* _Data for analysis_
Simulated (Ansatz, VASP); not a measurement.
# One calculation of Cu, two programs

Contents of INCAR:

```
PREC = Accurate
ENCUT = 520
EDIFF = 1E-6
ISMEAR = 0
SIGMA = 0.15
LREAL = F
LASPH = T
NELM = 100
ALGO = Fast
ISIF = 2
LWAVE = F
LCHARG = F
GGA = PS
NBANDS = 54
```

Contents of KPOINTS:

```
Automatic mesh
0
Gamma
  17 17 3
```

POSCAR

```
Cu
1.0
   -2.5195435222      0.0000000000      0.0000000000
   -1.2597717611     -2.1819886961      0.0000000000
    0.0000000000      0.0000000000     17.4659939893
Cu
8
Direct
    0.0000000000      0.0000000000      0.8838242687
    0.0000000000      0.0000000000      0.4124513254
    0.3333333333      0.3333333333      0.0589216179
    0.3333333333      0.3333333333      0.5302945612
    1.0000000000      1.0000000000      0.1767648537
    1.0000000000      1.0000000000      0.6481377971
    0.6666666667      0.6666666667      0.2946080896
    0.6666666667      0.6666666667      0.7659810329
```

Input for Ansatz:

* _Work instruction_
Print each record again. Nothing may be left out.

* _Your response_
Simulated (Ansatz, VASP); not a measurement.
# One calculation of Cu, two programs

Contents of INCAR:

```
PREC = Accurate
ENCUT = 520
EDIFF = 1E-6
ISMEAR = 0
SIGMA = 0.15
LREAL = F
LASPH = T
NELM = 100
ALGO = Fast
ISIF = 2
LWAVE = F
LCHARG = F
GGA = PS
NBANDS = 54
```

Contents of KPOINTS:

```
Automatic mesh
0
Gamma
  17 17 3
```

POSCAR

```
Cu
1.0
   -2.5195435222      0.0000000000      0.0000000000
   -1.2597717611     -2.1819886961      0.0000000000
    0.0000000000      0.0000000000     17.4659939893
Cu
8
Direct
    0.0000000000      0.0000000000      0.8838242687
    0.0000000000      0.0000000000      0.4124513254
    0.3333333333      0.3333333333      0.0589216179
    0.3333333333      0.3333333333      0.5302945612
    1.0000000000      1.0000000000      0.1767648537
    1.0000000000      1.0000000000      0.6481377971
    0.6666666667      0.6666666667      0.2946080896
    0.6666666667      0.6666666667      0.7659810329
```

Input for Ansatz:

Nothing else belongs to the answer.